DATA EXTRACT:
########################################

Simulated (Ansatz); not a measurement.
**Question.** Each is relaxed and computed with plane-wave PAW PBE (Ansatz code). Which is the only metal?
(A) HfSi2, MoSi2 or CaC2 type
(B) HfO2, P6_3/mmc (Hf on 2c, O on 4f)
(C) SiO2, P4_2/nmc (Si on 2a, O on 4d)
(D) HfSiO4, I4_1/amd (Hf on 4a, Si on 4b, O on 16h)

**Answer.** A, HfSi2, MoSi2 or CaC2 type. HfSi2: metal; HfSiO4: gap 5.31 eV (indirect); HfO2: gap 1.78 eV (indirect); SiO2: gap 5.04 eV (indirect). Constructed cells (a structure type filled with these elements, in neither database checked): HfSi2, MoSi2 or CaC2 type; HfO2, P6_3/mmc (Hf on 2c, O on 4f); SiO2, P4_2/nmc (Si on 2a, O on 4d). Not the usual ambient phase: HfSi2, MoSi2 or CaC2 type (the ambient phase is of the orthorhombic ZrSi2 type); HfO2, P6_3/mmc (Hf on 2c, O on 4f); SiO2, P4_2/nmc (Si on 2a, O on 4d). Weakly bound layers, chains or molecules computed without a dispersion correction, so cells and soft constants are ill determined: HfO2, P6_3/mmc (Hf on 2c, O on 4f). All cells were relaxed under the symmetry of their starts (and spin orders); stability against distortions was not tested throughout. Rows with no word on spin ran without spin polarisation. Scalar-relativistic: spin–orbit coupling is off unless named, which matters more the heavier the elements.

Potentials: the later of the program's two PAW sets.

########################################

ACTIVITY:
Restate the entries above word for word, beginning with their first line and ending with the line holding "(D) HfSiO4, I4_1/amd"; omit everything else.

WRITTEN REPLY:
Simulated (Ansatz); not a measurement.
**Question.** Each is relaxed and computed with plane-wave PAW PBE (Ansatz code). Which is the only metal?
(A) HfSi2, MoSi2 or CaC2 type
(B) HfO2, P6_3/mmc (Hf on 2c, O on 4f)
(C) SiO2, P4_2/nmc (Si on 2a, O on 4d)
(D) HfSiO4, I4_1/amd (Hf on 4a, Si on 4b, O on 16h)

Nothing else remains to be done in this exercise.